→ **RECORDS PROVIDED**:
○ ○ ○ ○
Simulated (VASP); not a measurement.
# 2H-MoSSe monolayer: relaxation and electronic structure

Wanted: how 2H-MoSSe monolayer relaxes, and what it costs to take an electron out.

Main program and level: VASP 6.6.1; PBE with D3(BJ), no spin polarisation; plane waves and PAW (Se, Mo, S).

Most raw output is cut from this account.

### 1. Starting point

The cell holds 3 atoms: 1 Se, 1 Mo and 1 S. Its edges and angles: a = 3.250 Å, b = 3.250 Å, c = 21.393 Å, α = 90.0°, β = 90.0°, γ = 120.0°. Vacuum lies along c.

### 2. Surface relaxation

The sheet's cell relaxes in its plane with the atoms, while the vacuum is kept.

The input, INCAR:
○ ○ ○ ○

→ **TASK ITEM**:
The records above are to be repeated exactly, in their entirety.

→ **ANSWER SECTION**:
Simulated (VASP); not a measurement.
# 2H-MoSSe monolayer: relaxation and electronic structure

Wanted: how 2H-MoSSe monolayer relaxes, and what it costs to take an electron out.

Main program and level: VASP 6.6.1; PBE with D3(BJ), no spin polarisation; plane waves and PAW (Se, Mo, S).

Most raw output is cut from this account.

### 1. Starting point

The cell holds 3 atoms: 1 Se, 1 Mo and 1 S. Its edges and angles: a = 3.250 Å, b = 3.250 Å, c = 21.393 Å, α = 90.0°, β = 90.0°, γ = 120.0°. Vacuum lies along c.

### 2. Surface relaxation

The sheet's cell relaxes in its plane with the atoms, while the vacuum is kept.

The input, INCAR:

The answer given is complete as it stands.